## WORK TASK
The entries need to be copied exactly.

──────────

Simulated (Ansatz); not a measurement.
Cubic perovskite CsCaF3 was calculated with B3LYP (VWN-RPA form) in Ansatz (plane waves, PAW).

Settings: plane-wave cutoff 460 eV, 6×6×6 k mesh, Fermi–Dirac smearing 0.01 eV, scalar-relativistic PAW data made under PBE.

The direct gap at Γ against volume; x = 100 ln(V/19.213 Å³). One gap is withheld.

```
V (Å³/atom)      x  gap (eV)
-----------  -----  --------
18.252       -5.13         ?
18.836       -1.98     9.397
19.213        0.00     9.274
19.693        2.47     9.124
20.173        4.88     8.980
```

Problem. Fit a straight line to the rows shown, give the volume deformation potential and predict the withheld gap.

──────────

## EXERCISE RESULT
Simulated (Ansatz); not a measurement.
Cubic perovskite CsCaF3 was calculated with B3LYP (VWN-RPA form) in Ansatz (plane waves, PAW).

Settings: plane-wave cutoff 460 eV, 6×6×6 k mesh, Fermi–Dirac smearing 0.01 eV, scalar-relativistic PAW data made under PBE.

The direct gap at Γ against volume; x = 100 ln(V/19.213 Å³). One gap is withheld.

```
V (Å³/atom)      x  gap (eV)
-----------  -----  --------
18.252       -5.13         ?
18.836       -1.98     9.397
19.213        0.00     9.274
19.693        2.47     9.124
20.173        4.88     8.980
```

Problem. Fit a straight line to the rows shown, give the volume deformation potential and predict the withheld gap.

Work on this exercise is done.